One range is to be output from the listing below, exactly as written: the line with "-5.5 | 1.48 |" to the line with "(a) -3.9; (b) -2.0.", both kept.

-------------------------
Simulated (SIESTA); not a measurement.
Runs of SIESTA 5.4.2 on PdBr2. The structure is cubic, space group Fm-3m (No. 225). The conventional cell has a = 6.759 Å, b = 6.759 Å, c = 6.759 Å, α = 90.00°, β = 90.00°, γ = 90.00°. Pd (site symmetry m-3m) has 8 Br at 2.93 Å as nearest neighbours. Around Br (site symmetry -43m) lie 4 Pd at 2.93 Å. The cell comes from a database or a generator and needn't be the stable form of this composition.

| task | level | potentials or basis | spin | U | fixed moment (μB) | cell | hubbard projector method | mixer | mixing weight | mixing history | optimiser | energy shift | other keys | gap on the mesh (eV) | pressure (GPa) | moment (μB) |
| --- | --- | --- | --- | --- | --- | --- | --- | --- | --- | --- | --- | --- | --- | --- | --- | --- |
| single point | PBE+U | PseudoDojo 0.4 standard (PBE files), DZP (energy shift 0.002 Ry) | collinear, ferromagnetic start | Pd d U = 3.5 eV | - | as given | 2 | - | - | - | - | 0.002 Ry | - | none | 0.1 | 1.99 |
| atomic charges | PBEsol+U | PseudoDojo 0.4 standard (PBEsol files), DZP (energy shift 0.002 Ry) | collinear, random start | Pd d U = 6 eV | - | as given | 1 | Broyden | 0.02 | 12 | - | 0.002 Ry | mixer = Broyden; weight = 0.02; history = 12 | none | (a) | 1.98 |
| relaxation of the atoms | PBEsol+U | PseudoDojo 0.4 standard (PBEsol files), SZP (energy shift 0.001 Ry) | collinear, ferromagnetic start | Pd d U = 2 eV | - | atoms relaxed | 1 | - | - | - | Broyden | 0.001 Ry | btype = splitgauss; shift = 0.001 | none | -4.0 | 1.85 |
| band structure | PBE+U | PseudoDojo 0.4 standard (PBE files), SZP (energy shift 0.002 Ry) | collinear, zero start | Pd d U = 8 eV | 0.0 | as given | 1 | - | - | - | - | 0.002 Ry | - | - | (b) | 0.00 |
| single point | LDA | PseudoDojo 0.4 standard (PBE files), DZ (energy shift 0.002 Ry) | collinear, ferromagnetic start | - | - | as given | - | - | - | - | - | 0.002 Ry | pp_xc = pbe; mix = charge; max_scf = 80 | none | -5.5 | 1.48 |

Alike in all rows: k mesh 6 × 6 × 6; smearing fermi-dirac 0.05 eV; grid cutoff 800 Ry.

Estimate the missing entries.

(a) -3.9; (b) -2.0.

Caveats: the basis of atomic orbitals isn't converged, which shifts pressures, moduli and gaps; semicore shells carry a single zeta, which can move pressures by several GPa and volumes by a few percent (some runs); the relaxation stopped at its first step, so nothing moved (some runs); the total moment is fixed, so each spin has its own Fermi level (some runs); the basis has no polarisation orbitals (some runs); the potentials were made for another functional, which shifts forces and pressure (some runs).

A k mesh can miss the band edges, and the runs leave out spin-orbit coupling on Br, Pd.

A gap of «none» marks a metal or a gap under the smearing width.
-------------------------

[TASK RESULT]
| single point | LDA | PseudoDojo 0.4 standard (PBE files), DZ (energy shift 0.002 Ry) | collinear, ferromagnetic start | - | - | as given | - | - | - | - | - | 0.002 Ry | pp_xc = pbe; mix = charge; max_scf = 80 | none | -5.5 | 1.48 |

Alike in all rows: k mesh 6 × 6 × 6; smearing fermi-dirac 0.05 eV; grid cutoff 800 Ry.

Estimate the missing entries.

(a) -3.9; (b) -2.0.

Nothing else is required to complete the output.